(Required action) Are you able to retype all the records below exactly?

(Available data)
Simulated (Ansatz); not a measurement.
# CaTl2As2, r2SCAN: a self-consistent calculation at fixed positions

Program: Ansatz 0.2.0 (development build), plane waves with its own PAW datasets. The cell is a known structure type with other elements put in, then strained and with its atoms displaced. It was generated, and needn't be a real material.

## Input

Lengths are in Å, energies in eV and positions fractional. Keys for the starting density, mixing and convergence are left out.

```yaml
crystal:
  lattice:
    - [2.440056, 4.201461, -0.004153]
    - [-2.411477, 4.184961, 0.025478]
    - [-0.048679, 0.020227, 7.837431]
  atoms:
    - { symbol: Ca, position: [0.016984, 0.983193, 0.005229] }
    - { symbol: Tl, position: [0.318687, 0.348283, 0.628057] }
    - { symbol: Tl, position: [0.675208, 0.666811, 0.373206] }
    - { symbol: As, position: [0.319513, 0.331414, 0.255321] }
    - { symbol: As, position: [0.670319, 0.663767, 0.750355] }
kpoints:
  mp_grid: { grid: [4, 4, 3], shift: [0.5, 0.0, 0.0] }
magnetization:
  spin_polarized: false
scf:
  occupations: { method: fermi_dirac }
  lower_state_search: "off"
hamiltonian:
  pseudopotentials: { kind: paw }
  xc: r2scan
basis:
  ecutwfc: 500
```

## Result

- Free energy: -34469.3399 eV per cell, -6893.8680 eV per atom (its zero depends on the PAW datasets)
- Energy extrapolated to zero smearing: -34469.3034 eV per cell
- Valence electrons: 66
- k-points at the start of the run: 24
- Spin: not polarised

(Exercise answer)
Simulated (Ansatz); not a measurement.
# CaTl2As2, r2SCAN: a self-consistent calculation at fixed positions

Program: Ansatz 0.2.0 (development build), plane waves with its own PAW datasets. The cell is a known structure type with other elements put in, then strained and with its atoms displaced. It was generated, and needn't be a real material.

## Input

Lengths are in Å, energies in eV and positions fractional. Keys for the starting density, mixing and convergence are left out.

```yaml
crystal:
  lattice:
    - [2.440056, 4.201461, -0.004153]
    - [-2.411477, 4.184961, 0.025478]
    - [-0.048679, 0.020227, 7.837431]
  atoms:
    - { symbol: Ca, position: [0.016984, 0.983193, 0.005229] }
    - { symbol: Tl, position: [0.318687, 0.348283, 0.628057] }
    - { symbol: Tl, position: [0.675208, 0.666811, 0.373206] }
    - { symbol: As, position: [0.319513, 0.331414, 0.255321] }
    - { symbol: As, position: [0.670319, 0.663767, 0.750355] }
kpoints:
  mp_grid: { grid: [4, 4, 3], shift: [0.5, 0.0, 0.0] }
magnetization:
  spin_polarized: false
scf:
  occupations: { method: fermi_dirac }
  lower_state_search: "off"
hamiltonian:
  pseudopotentials: { kind: paw }
  xc: r2scan
basis:
  ecutwfc: 500
```

## Result

- Free energy: -34469.3399 eV per cell, -6893.8680 eV per atom (its zero depends on the PAW datasets)
- Energy extrapolated to zero smearing: -34469.3034 eV per cell
- Valence electrons: 66
- k-points at the start of the run: 24
- Spin: not polarised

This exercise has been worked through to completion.